### Given records
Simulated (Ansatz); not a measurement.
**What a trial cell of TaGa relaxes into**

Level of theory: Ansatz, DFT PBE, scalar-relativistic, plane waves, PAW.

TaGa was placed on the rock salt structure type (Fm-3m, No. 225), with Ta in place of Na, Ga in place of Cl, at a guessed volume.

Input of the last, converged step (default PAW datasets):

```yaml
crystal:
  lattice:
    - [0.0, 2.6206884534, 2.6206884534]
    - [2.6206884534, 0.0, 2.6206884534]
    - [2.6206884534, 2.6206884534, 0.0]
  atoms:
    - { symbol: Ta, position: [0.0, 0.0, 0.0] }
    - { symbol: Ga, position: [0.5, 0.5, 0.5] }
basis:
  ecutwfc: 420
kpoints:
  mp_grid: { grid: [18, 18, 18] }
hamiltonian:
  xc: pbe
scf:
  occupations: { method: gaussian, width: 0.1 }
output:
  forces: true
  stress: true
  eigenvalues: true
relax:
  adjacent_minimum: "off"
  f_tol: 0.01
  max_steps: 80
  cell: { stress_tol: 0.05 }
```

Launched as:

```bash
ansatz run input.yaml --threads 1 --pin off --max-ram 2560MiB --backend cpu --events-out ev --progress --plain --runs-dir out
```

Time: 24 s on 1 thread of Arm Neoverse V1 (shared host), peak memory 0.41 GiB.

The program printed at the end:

### Required action
Go through the listing above and copy each line exactly.

### Answer space
Simulated (Ansatz); not a measurement.
**What a trial cell of TaGa relaxes into**

Level of theory: Ansatz, DFT PBE, scalar-relativistic, plane waves, PAW.

TaGa was placed on the rock salt structure type (Fm-3m, No. 225), with Ta in place of Na, Ga in place of Cl, at a guessed volume.

Input of the last, converged step (default PAW datasets):

```yaml
crystal:
  lattice:
    - [0.0, 2.6206884534, 2.6206884534]
    - [2.6206884534, 0.0, 2.6206884534]
    - [2.6206884534, 2.6206884534, 0.0]
  atoms:
    - { symbol: Ta, position: [0.0, 0.0, 0.0] }
    - { symbol: Ga, position: [0.5, 0.5, 0.5] }
basis:
  ecutwfc: 420
kpoints:
  mp_grid: { grid: [18, 18, 18] }
hamiltonian:
  xc: pbe
scf:
  occupations: { method: gaussian, width: 0.1 }
output:
  forces: true
  stress: true
  eigenvalues: true
relax:
  adjacent_minimum: "off"
  f_tol: 0.01
  max_steps: 80
  cell: { stress_tol: 0.05 }
```

Launched as:

```bash
ansatz run input.yaml --threads 1 --pin off --max-ram 2560MiB --backend cpu --events-out ev --progress --plain --runs-dir out
```

Time: 24 s on 1 thread of Arm Neoverse V1 (shared host), peak memory 0.41 GiB.

The program printed at the end:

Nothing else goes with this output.